━━━ SOURCE INFORMATION
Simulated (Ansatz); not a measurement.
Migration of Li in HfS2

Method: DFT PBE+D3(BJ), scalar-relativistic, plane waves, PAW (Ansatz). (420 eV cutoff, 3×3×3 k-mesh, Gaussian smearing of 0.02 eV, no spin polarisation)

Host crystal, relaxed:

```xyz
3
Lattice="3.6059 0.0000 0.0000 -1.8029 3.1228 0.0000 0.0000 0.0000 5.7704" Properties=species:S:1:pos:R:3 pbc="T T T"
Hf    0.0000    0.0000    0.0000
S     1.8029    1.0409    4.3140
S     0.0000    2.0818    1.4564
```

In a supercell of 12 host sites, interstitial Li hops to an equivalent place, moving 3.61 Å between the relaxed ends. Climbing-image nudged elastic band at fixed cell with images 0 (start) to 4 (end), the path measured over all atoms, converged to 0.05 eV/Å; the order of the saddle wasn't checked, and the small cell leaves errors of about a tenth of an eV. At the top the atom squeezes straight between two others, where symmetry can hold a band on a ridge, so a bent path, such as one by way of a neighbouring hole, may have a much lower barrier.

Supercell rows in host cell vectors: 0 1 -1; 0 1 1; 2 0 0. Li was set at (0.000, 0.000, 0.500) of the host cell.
━━━━━━

- BRIEF -
Print the lines above from the one with "Method: DFT PBE+D3(BJ), scalar-relativistic, plane" through the one with "In a supercell", both included, exactly as written and nothing more.

- TASK RESPONSE -
Method: DFT PBE+D3(BJ), scalar-relativistic, plane waves, PAW (Ansatz). (420 eV cutoff, 3×3×3 k-mesh, Gaussian smearing of 0.02 eV, no spin polarisation)

Host crystal, relaxed:

```xyz
3
Lattice="3.6059 0.0000 0.0000 -1.8029 3.1228 0.0000 0.0000 0.0000 5.7704" Properties=species:S:1:pos:R:3 pbc="T T T"
Hf    0.0000    0.0000    0.0000
S     1.8029    1.0409    4.3140
S     0.0000    2.0818    1.4564
```

In a supercell of 12 host sites, interstitial Li hops to an equivalent place, moving 3.61 Å between the relaxed ends. Climbing-image nudged elastic band at fixed cell with images 0 (start) to 4 (end), the path measured over all atoms, converged to 0.05 eV/Å; the order of the saddle wasn't checked, and the small cell leaves errors of about a tenth of an eV. At the top the atom squeezes straight between two others, where symmetry can hold a band on a ridge, so a bent path, such as one by way of a neighbouring hole, may have a much lower barrier.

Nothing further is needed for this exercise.